------------------------------------------------

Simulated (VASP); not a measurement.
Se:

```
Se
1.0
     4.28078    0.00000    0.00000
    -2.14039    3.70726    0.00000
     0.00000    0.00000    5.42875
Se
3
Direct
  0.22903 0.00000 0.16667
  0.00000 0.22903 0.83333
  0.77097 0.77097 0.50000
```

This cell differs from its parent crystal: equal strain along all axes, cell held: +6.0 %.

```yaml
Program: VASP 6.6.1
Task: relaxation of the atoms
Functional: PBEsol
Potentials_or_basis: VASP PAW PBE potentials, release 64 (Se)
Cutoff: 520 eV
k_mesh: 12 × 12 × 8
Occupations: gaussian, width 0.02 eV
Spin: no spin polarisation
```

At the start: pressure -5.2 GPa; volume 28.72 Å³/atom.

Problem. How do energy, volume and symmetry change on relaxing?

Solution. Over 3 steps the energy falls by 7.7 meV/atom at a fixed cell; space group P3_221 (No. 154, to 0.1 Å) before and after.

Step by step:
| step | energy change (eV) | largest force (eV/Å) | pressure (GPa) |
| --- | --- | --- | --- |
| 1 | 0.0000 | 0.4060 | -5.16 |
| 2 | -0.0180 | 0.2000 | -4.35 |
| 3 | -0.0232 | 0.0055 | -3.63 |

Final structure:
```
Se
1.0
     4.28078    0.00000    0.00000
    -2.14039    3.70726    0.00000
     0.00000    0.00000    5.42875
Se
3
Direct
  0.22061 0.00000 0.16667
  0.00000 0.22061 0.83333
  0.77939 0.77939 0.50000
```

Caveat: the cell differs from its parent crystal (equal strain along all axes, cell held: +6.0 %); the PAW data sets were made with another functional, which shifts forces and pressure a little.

------------------------------------------------

◆ REQUIRED ACTION
Would you copy out each record precisely as it stands?

◆ SOLUTION
Simulated (VASP); not a measurement.
Se:

```
Se
1.0
     4.28078    0.00000    0.00000
    -2.14039    3.70726    0.00000
     0.00000    0.00000    5.42875
Se
3
Direct
  0.22903 0.00000 0.16667
  0.00000 0.22903 0.83333
  0.77097 0.77097 0.50000
```

This cell differs from its parent crystal: equal strain along all axes, cell held: +6.0 %.

```yaml
Program: VASP 6.6.1
Task: relaxation of the atoms
Functional: PBEsol
Potentials_or_basis: VASP PAW PBE potentials, release 64 (Se)
Cutoff: 520 eV
k_mesh: 12 × 12 × 8
Occupations: gaussian, width 0.02 eV
Spin: no spin polarisation
```

At the start: pressure -5.2 GPa; volume 28.72 Å³/atom.

Problem. How do energy, volume and symmetry change on relaxing?

Solution. Over 3 steps the energy falls by 7.7 meV/atom at a fixed cell; space group P3_221 (No. 154, to 0.1 Å) before and after.

Step by step:
| step | energy change (eV) | largest force (eV/Å) | pressure (GPa) |
| --- | --- | --- | --- |
| 1 | 0.0000 | 0.4060 | -5.16 |
| 2 | -0.0180 | 0.2000 | -4.35 |
| 3 | -0.0232 | 0.0055 | -3.63 |

Final structure:
```
Se
1.0
     4.28078    0.00000    0.00000
    -2.14039    3.70726    0.00000
     0.00000    0.00000    5.42875
Se
3
Direct
  0.22061 0.00000 0.16667
  0.00000 0.22061 0.83333
  0.77939 0.77939 0.50000
```

Caveat: the cell differs from its parent crystal (equal strain along all axes, cell held: +6.0 %); the PAW data sets were made with another functional, which shifts forces and pressure a little.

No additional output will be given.